ACTIVITY: What follows is a set of records. Repeat every one of them exactly.

(SOURCE MATERIAL begins)

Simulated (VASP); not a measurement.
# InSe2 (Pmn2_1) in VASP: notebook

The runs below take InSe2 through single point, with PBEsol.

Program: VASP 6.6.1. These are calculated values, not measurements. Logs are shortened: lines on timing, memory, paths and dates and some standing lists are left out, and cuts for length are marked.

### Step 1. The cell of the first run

(SOURCE MATERIAL ends)

EXERCISE RESULT:
Simulated (VASP); not a measurement.
# InSe2 (Pmn2_1) in VASP: notebook

The runs below take InSe2 through single point, with PBEsol.

Program: VASP 6.6.1. These are calculated values, not measurements. Logs are shortened: lines on timing, memory, paths and dates and some standing lists are left out, and cuts for length are marked.

### Step 1. The cell of the first run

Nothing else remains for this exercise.